* Supplied information *
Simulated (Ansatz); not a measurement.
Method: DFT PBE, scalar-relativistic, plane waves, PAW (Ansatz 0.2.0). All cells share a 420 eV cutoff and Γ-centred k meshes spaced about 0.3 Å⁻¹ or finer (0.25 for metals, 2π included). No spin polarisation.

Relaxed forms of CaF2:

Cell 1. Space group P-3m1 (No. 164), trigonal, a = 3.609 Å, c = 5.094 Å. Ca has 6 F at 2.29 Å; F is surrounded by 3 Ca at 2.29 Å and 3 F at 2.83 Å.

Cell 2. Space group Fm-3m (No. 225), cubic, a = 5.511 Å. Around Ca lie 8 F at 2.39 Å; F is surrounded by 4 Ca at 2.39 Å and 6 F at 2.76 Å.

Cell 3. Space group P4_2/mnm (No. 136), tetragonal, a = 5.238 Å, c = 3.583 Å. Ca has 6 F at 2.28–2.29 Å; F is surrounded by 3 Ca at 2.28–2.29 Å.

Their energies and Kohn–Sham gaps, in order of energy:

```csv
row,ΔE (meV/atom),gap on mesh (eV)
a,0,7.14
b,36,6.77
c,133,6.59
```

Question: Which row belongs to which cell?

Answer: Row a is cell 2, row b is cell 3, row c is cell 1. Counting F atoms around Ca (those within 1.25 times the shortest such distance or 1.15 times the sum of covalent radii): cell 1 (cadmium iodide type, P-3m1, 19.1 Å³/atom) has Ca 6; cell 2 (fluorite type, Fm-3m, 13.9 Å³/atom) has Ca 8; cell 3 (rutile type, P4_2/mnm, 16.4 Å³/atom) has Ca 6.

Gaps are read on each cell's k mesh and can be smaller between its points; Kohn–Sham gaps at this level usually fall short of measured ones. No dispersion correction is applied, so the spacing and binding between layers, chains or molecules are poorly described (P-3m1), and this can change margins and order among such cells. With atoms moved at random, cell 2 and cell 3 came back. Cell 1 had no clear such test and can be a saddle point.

* Work task *
From the entries above, print the lines beginning at the one with "Question: Which row belongs to which cell?" and stopping after the one with "Answer: Row a", exactly as written and with nothing else.

* Response box *
Question: Which row belongs to which cell?

Answer: Row a is cell 2, row b is cell 3, row c is cell 1. Counting F atoms around Ca (those within 1.25 times the shortest such distance or 1.15 times the sum of covalent radii): cell 1 (cadmium iodide type, P-3m1, 19.1 Å³/atom) has Ca 6; cell 2 (fluorite type, Fm-3m, 13.9 Å³/atom) has Ca 8; cell 3 (rutile type, P4_2/mnm, 16.4 Å³/atom) has Ca 6.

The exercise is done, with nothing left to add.